SOURCE INFORMATION
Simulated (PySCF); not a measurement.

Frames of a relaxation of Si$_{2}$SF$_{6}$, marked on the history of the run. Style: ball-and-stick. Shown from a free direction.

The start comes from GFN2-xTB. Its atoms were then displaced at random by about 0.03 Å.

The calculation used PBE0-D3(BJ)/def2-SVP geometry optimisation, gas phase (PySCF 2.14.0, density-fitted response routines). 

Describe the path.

ACTION ITEM
Your answer must be every record above, set down exactly as written.

EXPECTED ANSWER
Simulated (PySCF); not a measurement.

Frames of a relaxation of Si$_{2}$SF$_{6}$, marked on the history of the run. Style: ball-and-stick. Shown from a free direction.

The start comes from GFN2-xTB. Its atoms were then displaced at random by about 0.03 Å.

The calculation used PBE0-D3(BJ)/def2-SVP geometry optimisation, gas phase (PySCF 2.14.0, density-fitted response routines). 

Describe the path.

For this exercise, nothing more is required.